Segment Start: Study material

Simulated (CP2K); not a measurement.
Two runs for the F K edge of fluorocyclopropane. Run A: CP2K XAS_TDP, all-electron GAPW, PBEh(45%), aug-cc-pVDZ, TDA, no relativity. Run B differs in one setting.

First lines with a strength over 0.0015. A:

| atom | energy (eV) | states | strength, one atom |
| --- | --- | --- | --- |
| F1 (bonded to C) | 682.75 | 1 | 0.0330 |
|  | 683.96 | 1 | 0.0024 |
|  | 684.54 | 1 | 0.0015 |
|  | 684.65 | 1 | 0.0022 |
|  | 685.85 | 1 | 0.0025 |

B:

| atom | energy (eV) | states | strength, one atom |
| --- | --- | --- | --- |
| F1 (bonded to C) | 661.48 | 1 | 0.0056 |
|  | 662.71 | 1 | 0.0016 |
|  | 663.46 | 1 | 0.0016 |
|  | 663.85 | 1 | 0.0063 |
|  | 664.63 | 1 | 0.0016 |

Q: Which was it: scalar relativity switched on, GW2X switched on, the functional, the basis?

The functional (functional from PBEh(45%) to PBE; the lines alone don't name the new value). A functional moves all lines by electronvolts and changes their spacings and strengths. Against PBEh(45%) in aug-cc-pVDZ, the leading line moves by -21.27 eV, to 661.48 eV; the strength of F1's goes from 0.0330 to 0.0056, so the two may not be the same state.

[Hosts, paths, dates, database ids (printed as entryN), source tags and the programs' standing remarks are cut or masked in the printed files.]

Segment End: Study material

Work order - Copy out each record exactly as given, omitting none.

Exercise output -
Simulated (CP2K); not a measurement.
Two runs for the F K edge of fluorocyclopropane. Run A: CP2K XAS_TDP, all-electron GAPW, PBEh(45%), aug-cc-pVDZ, TDA, no relativity. Run B differs in one setting.

First lines with a strength over 0.0015. A:

| atom | energy (eV) | states | strength, one atom |
| --- | --- | --- | --- |
| F1 (bonded to C) | 682.75 | 1 | 0.0330 |
|  | 683.96 | 1 | 0.0024 |
|  | 684.54 | 1 | 0.0015 |
|  | 684.65 | 1 | 0.0022 |
|  | 685.85 | 1 | 0.0025 |

B:

| atom | energy (eV) | states | strength, one atom |
| --- | --- | --- | --- |
| F1 (bonded to C) | 661.48 | 1 | 0.0056 |
|  | 662.71 | 1 | 0.0016 |
|  | 663.46 | 1 | 0.0016 |
|  | 663.85 | 1 | 0.0063 |
|  | 664.63 | 1 | 0.0016 |

Q: Which was it: scalar relativity switched on, GW2X switched on, the functional, the basis?

The functional (functional from PBEh(45%) to PBE; the lines alone don't name the new value). A functional moves all lines by electronvolts and changes their spacings and strengths. Against PBEh(45%) in aug-cc-pVDZ, the leading line moves by -21.27 eV, to 661.48 eV; the strength of F1's goes from 0.0330 to 0.0056, so the two may not be the same state.

[Hosts, paths, dates, database ids (printed as entryN), source tags and the programs' standing remarks are cut or masked in the printed files.]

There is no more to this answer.